_Brief_. Within the data that follows, set down exactly the lines from the one containing "The cell was" through the one containing "Problem. Find B", both ends included.

[Start of section]
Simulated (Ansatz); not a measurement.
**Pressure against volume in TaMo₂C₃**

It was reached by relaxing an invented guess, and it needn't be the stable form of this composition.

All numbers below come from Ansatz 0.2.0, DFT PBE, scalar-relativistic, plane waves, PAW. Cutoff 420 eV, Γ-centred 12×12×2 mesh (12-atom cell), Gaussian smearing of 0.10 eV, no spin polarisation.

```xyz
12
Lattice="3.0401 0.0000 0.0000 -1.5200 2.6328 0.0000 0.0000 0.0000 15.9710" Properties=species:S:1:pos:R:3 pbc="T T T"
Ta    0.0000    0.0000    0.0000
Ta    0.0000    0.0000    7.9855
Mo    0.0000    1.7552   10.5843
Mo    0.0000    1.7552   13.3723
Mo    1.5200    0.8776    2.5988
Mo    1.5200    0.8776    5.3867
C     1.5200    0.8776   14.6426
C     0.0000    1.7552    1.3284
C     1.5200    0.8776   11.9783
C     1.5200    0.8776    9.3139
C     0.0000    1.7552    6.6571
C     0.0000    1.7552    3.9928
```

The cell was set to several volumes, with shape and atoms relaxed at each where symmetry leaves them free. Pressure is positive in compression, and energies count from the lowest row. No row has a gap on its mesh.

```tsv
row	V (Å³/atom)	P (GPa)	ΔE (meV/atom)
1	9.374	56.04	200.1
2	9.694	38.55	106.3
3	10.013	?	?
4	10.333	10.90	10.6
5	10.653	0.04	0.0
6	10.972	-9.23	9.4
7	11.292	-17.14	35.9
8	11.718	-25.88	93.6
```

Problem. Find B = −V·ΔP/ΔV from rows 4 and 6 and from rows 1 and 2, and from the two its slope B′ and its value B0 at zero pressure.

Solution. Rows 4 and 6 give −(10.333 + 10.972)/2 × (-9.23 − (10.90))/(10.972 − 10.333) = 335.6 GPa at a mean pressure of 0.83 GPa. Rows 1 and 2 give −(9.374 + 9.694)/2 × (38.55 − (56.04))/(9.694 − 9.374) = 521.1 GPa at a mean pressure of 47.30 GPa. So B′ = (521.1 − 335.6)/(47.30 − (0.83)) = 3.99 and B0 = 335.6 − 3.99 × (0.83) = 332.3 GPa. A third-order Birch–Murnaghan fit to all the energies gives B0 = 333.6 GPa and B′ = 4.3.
[End of section]

_Response_.
The cell was set to several volumes, with shape and atoms relaxed at each where symmetry leaves them free. Pressure is positive in compression, and energies count from the lowest row. No row has a gap on its mesh.

```tsv
row	V (Å³/atom)	P (GPa)	ΔE (meV/atom)
1	9.374	56.04	200.1
2	9.694	38.55	106.3
3	10.013	?	?
4	10.333	10.90	10.6
5	10.653	0.04	0.0
6	10.972	-9.23	9.4
7	11.292	-17.14	35.9
8	11.718	-25.88	93.6
```

Problem. Find B = −V·ΔP/ΔV from rows 4 and 6 and from rows 1 and 2, and from the two its slope B′ and its value B0 at zero pressure.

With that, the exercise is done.